WORK INSTRUCTION: Return each entry below without any alteration.

EXTRACTED MATERIAL:
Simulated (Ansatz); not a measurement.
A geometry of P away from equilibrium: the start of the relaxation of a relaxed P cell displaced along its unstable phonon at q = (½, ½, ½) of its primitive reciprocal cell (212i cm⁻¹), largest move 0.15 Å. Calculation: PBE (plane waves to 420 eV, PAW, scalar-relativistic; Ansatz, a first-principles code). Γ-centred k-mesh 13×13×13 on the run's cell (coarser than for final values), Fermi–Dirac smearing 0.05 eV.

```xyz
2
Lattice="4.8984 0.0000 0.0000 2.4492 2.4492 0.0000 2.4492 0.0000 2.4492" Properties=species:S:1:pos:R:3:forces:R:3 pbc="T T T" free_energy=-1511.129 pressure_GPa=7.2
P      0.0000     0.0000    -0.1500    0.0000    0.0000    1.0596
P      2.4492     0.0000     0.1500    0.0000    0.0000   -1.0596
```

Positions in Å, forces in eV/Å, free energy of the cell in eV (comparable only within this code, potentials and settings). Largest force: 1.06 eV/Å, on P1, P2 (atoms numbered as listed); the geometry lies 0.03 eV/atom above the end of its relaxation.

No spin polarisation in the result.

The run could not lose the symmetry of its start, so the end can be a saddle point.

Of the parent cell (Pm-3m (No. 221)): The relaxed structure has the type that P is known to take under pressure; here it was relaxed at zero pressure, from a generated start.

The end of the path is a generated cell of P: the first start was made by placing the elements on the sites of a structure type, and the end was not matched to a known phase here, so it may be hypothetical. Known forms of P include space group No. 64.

EXERCISE RESPONSE:
Simulated (Ansatz); not a measurement.
A geometry of P away from equilibrium: the start of the relaxation of a relaxed P cell displaced along its unstable phonon at q = (½, ½, ½) of its primitive reciprocal cell (212i cm⁻¹), largest move 0.15 Å. Calculation: PBE (plane waves to 420 eV, PAW, scalar-relativistic; Ansatz, a first-principles code). Γ-centred k-mesh 13×13×13 on the run's cell (coarser than for final values), Fermi–Dirac smearing 0.05 eV.

```xyz
2
Lattice="4.8984 0.0000 0.0000 2.4492 2.4492 0.0000 2.4492 0.0000 2.4492" Properties=species:S:1:pos:R:3:forces:R:3 pbc="T T T" free_energy=-1511.129 pressure_GPa=7.2
P      0.0000     0.0000    -0.1500    0.0000    0.0000    1.0596
P      2.4492     0.0000     0.1500    0.0000    0.0000   -1.0596
```

Positions in Å, forces in eV/Å, free energy of the cell in eV (comparable only within this code, potentials and settings). Largest force: 1.06 eV/Å, on P1, P2 (atoms numbered as listed); the geometry lies 0.03 eV/atom above the end of its relaxation.

No spin polarisation in the result.

The run could not lose the symmetry of its start, so the end can be a saddle point.

Of the parent cell (Pm-3m (No. 221)): The relaxed structure has the type that P is known to take under pressure; here it was relaxed at zero pressure, from a generated start.

The end of the path is a generated cell of P: the first start was made by placing the elements on the sites of a structure type, and the end was not matched to a known phase here, so it may be hypothetical. Known forms of P include space group No. 64.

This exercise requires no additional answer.